=== Begin Enclosure ===
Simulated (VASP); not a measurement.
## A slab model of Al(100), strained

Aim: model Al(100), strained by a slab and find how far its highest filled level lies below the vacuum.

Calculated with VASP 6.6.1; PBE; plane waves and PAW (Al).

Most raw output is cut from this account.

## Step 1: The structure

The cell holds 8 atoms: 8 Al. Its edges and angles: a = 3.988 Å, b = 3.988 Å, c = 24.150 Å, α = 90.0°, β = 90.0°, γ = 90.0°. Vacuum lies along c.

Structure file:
=== End Enclosure ===

BRIEF:
Go back to the start of the listing above. Reproduce each line exactly, ending with the line that contains "The cell holds".

RESPONSE BOX:
Simulated (VASP); not a measurement.
## A slab model of Al(100), strained

Aim: model Al(100), strained by a slab and find how far its highest filled level lies below the vacuum.

Calculated with VASP 6.6.1; PBE; plane waves and PAW (Al).

Most raw output is cut from this account.

## Step 1: The structure

The cell holds 8 atoms: 8 Al. Its edges and angles: a = 3.988 Å, b = 3.988 Å, c = 24.150 Å, α = 90.0°, β = 90.0°, γ = 90.0°. Vacuum lies along c.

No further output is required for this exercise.